[Data for review]
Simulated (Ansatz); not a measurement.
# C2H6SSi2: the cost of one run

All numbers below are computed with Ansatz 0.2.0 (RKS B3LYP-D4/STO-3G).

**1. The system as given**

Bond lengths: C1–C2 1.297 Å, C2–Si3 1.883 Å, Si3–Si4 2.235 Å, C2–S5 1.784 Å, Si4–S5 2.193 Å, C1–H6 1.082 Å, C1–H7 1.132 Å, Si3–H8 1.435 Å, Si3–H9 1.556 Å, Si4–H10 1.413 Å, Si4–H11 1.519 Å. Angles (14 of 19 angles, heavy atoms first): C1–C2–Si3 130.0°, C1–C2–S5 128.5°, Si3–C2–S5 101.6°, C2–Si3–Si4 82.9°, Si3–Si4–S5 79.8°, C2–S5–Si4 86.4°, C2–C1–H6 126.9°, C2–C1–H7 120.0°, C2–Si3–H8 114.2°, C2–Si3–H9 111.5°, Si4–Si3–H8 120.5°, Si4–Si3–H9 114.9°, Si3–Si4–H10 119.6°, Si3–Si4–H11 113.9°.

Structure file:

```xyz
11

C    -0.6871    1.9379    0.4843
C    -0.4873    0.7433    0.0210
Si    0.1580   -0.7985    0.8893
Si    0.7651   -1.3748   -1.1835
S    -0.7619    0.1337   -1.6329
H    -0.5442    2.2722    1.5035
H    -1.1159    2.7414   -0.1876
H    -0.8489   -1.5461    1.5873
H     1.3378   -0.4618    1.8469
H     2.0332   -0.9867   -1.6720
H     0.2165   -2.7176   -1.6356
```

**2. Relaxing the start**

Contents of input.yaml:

[Work item] The complete listing must be reproduced exactly as written.

[Written response]
Simulated (Ansatz); not a measurement.
# C2H6SSi2: the cost of one run

All numbers below are computed with Ansatz 0.2.0 (RKS B3LYP-D4/STO-3G).

**1. The system as given**

Bond lengths: C1–C2 1.297 Å, C2–Si3 1.883 Å, Si3–Si4 2.235 Å, C2–S5 1.784 Å, Si4–S5 2.193 Å, C1–H6 1.082 Å, C1–H7 1.132 Å, Si3–H8 1.435 Å, Si3–H9 1.556 Å, Si4–H10 1.413 Å, Si4–H11 1.519 Å. Angles (14 of 19 angles, heavy atoms first): C1–C2–Si3 130.0°, C1–C2–S5 128.5°, Si3–C2–S5 101.6°, C2–Si3–Si4 82.9°, Si3–Si4–S5 79.8°, C2–S5–Si4 86.4°, C2–C1–H6 126.9°, C2–C1–H7 120.0°, C2–Si3–H8 114.2°, C2–Si3–H9 111.5°, Si4–Si3–H8 120.5°, Si4–Si3–H9 114.9°, Si3–Si4–H10 119.6°, Si3–Si4–H11 113.9°.

Structure file:

```xyz
11

C    -0.6871    1.9379    0.4843
C    -0.4873    0.7433    0.0210
Si    0.1580   -0.7985    0.8893
Si    0.7651   -1.3748   -1.1835
S    -0.7619    0.1337   -1.6329
H    -0.5442    2.2722    1.5035
H    -1.1159    2.7414   -0.1876
H    -0.8489   -1.5461    1.5873
H     1.3378   -0.4618    1.8469
H     2.0332   -0.9867   -1.6720
H     0.2165   -2.7176   -1.6356
```

**2. Relaxing the start**

Contents of input.yaml:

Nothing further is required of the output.